Records shown:
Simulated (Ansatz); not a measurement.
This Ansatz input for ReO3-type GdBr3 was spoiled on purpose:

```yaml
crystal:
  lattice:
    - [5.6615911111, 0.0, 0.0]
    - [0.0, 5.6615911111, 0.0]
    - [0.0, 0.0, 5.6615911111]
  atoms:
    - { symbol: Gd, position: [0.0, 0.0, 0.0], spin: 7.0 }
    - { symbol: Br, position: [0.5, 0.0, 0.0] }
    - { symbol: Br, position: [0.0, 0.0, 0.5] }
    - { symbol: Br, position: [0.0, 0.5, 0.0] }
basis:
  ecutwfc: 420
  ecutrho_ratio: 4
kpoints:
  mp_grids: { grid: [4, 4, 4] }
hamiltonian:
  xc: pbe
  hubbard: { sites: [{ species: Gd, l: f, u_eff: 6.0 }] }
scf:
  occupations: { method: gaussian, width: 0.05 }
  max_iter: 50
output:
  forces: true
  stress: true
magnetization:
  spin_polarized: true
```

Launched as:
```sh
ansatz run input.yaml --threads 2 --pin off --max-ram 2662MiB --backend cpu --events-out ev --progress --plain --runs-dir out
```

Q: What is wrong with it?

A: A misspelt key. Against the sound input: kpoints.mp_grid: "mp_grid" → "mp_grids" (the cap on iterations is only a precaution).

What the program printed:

Task item:
In the records above, find the line containing "Q: What is wrong with it?" and restate word for word every line from the first through that one.

Response:
Simulated (Ansatz); not a measurement.
This Ansatz input for ReO3-type GdBr3 was spoiled on purpose:

```yaml
crystal:
  lattice:
    - [5.6615911111, 0.0, 0.0]
    - [0.0, 5.6615911111, 0.0]
    - [0.0, 0.0, 5.6615911111]
  atoms:
    - { symbol: Gd, position: [0.0, 0.0, 0.0], spin: 7.0 }
    - { symbol: Br, position: [0.5, 0.0, 0.0] }
    - { symbol: Br, position: [0.0, 0.0, 0.5] }
    - { symbol: Br, position: [0.0, 0.5, 0.0] }
basis:
  ecutwfc: 420
  ecutrho_ratio: 4
kpoints:
  mp_grids: { grid: [4, 4, 4] }
hamiltonian:
  xc: pbe
  hubbard: { sites: [{ species: Gd, l: f, u_eff: 6.0 }] }
scf:
  occupations: { method: gaussian, width: 0.05 }
  max_iter: 50
output:
  forces: true
  stress: true
magnetization:
  spin_polarized: true
```

Launched as:
```sh
ansatz run input.yaml --threads 2 --pin off --max-ram 2662MiB --backend cpu --events-out ev --progress --plain --runs-dir out
```

Q: What is wrong with it?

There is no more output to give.